Exactly the lines starting at the line containing "POTCAR, in this" and ending at the line containing "There is a fault: the" are to be written out from the listing below, both included.

:: RECORD EXCERPTS ::

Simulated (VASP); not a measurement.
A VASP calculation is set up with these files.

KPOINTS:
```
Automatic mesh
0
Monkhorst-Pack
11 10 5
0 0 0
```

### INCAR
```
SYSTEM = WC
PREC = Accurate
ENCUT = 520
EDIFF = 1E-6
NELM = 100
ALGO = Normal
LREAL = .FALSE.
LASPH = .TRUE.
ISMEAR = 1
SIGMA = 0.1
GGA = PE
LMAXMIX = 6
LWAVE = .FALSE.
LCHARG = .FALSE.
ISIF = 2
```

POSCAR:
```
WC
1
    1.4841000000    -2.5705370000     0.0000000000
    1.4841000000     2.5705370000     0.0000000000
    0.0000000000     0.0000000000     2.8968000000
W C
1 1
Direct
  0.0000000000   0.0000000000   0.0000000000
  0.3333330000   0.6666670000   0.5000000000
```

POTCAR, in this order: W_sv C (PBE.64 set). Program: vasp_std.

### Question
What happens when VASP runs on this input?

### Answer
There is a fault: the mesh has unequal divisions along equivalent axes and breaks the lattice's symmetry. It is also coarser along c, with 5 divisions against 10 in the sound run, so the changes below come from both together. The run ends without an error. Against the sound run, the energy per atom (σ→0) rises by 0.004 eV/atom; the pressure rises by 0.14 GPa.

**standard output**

:::

- RESPONSE AREA -
POTCAR, in this order: W_sv C (PBE.64 set). Program: vasp_std.

### Question
What happens when VASP runs on this input?

### Answer
There is a fault: the mesh has unequal divisions along equivalent axes and breaks the lattice's symmetry. It is also coarser along c, with 5 divisions against 10 in the sound run, so the changes below come from both together. The run ends without an error. Against the sound run, the energy per atom (σ→0) rises by 0.004 eV/atom; the pressure rises by 0.14 GPa.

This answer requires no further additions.